+++ RECORD EXCERPTS
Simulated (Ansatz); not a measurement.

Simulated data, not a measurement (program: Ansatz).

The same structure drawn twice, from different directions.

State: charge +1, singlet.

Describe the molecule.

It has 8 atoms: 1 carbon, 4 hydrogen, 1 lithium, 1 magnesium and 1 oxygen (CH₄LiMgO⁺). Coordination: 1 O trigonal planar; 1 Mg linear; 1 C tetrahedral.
++++++

◆ **ASSIGNED TASK**
Quote exactly the first line of the data and every line after it through the one holding "Describe the molecule.".

◆ **EXERCISE RESULT**
Simulated (Ansatz); not a measurement.

Simulated data, not a measurement (program: Ansatz).

The same structure drawn twice, from different directions.

State: charge +1, singlet.

Describe the molecule.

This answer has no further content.